◆ Work task
Starting at the first line of the listing below and ending at the line with "All numbers are", copy each line exactly.

◆ Recorded information
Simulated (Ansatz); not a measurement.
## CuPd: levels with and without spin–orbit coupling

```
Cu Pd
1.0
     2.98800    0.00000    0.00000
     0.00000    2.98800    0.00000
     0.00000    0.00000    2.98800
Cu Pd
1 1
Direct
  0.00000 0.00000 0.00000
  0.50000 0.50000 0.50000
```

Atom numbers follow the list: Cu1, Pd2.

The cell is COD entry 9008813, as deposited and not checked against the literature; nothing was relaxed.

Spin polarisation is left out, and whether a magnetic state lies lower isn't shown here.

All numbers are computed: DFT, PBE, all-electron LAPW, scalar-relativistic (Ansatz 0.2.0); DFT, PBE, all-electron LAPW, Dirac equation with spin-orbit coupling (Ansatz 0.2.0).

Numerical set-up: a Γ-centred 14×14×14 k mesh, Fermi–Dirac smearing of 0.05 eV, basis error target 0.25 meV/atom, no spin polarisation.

◆ Expected answer
Simulated (Ansatz); not a measurement.
## CuPd: levels with and without spin–orbit coupling

```
Cu Pd
1.0
     2.98800    0.00000    0.00000
     0.00000    2.98800    0.00000
     0.00000    0.00000    2.98800
Cu Pd
1 1
Direct
  0.00000 0.00000 0.00000
  0.50000 0.50000 0.50000
```

Atom numbers follow the list: Cu1, Pd2.

The cell is COD entry 9008813, as deposited and not checked against the literature; nothing was relaxed.

Spin polarisation is left out, and whether a magnetic state lies lower isn't shown here.

All numbers are computed: DFT, PBE, all-electron LAPW, scalar-relativistic (Ansatz 0.2.0); DFT, PBE, all-electron LAPW, Dirac equation with spin-orbit coupling (Ansatz 0.2.0).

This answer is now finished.